Every line of the material below, from the top through the line with "none | none | - |", should be reproduced exactly.

● **DATA EXCERPTS**:
================================

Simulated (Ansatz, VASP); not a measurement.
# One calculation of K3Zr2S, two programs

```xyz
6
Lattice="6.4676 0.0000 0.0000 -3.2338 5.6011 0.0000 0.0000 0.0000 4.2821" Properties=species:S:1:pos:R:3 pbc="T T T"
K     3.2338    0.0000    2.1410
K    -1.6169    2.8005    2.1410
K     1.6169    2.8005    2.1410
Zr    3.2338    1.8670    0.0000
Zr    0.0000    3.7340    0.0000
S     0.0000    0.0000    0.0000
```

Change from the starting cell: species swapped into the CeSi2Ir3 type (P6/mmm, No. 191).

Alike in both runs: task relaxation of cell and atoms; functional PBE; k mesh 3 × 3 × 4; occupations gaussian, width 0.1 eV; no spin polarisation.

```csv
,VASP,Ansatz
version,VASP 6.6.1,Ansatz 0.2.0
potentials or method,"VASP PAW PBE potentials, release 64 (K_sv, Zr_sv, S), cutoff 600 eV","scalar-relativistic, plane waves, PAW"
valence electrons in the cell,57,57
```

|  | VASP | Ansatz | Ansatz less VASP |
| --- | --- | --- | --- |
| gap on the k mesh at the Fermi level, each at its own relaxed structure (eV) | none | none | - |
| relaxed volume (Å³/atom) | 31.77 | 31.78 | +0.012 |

================================

● **ANSWER BOX**:
Simulated (Ansatz, VASP); not a measurement.
# One calculation of K3Zr2S, two programs

```xyz
6
Lattice="6.4676 0.0000 0.0000 -3.2338 5.6011 0.0000 0.0000 0.0000 4.2821" Properties=species:S:1:pos:R:3 pbc="T T T"
K     3.2338    0.0000    2.1410
K    -1.6169    2.8005    2.1410
K     1.6169    2.8005    2.1410
Zr    3.2338    1.8670    0.0000
Zr    0.0000    3.7340    0.0000
S     0.0000    0.0000    0.0000
```

Change from the starting cell: species swapped into the CeSi2Ir3 type (P6/mmm, No. 191).

Alike in both runs: task relaxation of cell and atoms; functional PBE; k mesh 3 × 3 × 4; occupations gaussian, width 0.1 eV; no spin polarisation.

```csv
,VASP,Ansatz
version,VASP 6.6.1,Ansatz 0.2.0
potentials or method,"VASP PAW PBE potentials, release 64 (K_sv, Zr_sv, S), cutoff 600 eV","scalar-relativistic, plane waves, PAW"
valence electrons in the cell,57,57
```

|  | VASP | Ansatz | Ansatz less VASP |
| --- | --- | --- | --- |
| gap on the k mesh at the Fermi level, each at its own relaxed structure (eV) | none | none | - |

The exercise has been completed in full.